= Activity =
One part of the entries below is wanted: the lines from the one containing "- Free energy: -12449.6259" through the one containing "1.94 | -1.11 |". Write those out exactly and nothing else.

= Entries provided =
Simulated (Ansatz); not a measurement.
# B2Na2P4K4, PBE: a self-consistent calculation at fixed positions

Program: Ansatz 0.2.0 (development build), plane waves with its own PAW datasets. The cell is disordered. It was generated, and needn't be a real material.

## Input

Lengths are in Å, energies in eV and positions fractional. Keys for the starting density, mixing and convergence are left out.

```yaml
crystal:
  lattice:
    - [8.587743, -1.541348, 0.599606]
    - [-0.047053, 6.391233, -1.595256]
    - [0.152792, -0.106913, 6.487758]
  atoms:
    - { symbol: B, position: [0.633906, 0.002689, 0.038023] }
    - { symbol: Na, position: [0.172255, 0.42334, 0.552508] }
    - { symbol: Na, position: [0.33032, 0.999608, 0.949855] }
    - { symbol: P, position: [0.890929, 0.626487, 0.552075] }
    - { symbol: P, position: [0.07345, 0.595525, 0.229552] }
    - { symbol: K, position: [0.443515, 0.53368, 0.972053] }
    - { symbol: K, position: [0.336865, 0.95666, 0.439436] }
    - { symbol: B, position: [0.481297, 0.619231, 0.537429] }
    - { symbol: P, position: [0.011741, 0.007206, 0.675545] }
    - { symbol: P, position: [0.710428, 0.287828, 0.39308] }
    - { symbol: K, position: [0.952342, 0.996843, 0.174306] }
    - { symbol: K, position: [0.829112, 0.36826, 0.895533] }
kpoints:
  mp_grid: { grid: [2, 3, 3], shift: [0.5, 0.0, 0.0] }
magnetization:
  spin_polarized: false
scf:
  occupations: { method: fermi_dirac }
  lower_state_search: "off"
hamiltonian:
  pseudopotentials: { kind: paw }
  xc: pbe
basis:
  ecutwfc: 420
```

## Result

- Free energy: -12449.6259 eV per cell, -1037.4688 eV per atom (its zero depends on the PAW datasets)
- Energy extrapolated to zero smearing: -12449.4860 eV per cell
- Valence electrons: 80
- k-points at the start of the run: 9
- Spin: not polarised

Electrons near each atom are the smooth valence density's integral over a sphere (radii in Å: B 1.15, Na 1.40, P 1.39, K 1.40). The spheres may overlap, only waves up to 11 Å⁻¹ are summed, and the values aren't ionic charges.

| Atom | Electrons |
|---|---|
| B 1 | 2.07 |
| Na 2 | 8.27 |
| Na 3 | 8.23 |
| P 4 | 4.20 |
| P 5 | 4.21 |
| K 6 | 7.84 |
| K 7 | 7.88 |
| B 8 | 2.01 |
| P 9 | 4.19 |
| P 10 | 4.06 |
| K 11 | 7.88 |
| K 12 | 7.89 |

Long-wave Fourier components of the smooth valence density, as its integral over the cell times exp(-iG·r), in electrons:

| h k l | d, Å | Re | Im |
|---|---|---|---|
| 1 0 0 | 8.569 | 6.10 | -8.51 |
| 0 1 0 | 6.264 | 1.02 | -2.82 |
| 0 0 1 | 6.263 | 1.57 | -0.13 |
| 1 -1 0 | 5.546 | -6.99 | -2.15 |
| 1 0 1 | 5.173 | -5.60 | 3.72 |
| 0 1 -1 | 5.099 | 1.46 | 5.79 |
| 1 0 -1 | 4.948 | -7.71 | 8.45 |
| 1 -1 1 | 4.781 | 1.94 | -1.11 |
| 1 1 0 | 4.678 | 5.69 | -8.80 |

= Response box =
- Free energy: -12449.6259 eV per cell, -1037.4688 eV per atom (its zero depends on the PAW datasets)
- Energy extrapolated to zero smearing: -12449.4860 eV per cell
- Valence electrons: 80
- k-points at the start of the run: 9
- Spin: not polarised

Electrons near each atom are the smooth valence density's integral over a sphere (radii in Å: B 1.15, Na 1.40, P 1.39, K 1.40). The spheres may overlap, only waves up to 11 Å⁻¹ are summed, and the values aren't ionic charges.

| Atom | Electrons |
|---|---|
| B 1 | 2.07 |
| Na 2 | 8.27 |
| Na 3 | 8.23 |
| P 4 | 4.20 |
| P 5 | 4.21 |
| K 6 | 7.84 |
| K 7 | 7.88 |
| B 8 | 2.01 |
| P 9 | 4.19 |
| P 10 | 4.06 |
| K 11 | 7.88 |
| K 12 | 7.89 |

Long-wave Fourier components of the smooth valence density, as its integral over the cell times exp(-iG·r), in electrons:

| h k l | d, Å | Re | Im |
|---|---|---|---|
| 1 0 0 | 8.569 | 6.10 | -8.51 |
| 0 1 0 | 6.264 | 1.02 | -2.82 |
| 0 0 1 | 6.263 | 1.57 | -0.13 |
| 1 -1 0 | 5.546 | -6.99 | -2.15 |
| 1 0 1 | 5.173 | -5.60 | 3.72 |
| 0 1 -1 | 5.099 | 1.46 | 5.79 |
| 1 0 -1 | 4.948 | -7.71 | 8.45 |
| 1 -1 1 | 4.781 | 1.94 | -1.11 |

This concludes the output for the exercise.